+-------+

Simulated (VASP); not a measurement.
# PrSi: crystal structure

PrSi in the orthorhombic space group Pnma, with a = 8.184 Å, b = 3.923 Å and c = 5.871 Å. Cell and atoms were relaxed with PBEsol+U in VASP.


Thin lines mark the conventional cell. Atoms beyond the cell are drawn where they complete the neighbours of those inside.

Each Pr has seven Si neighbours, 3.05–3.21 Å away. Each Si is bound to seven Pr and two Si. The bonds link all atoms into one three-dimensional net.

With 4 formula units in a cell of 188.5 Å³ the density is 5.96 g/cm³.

+-------+

Exercise |
Reproduce exactly, please, only the lines from the start of the data above to the line that contains "Thin lines mark", with both ends kept.

Task answer |
Simulated (VASP); not a measurement.
# PrSi: crystal structure

PrSi in the orthorhombic space group Pnma, with a = 8.184 Å, b = 3.923 Å and c = 5.871 Å. Cell and atoms were relaxed with PBEsol+U in VASP.


Thin lines mark the conventional cell. Atoms beyond the cell are drawn where they complete the neighbours of those inside.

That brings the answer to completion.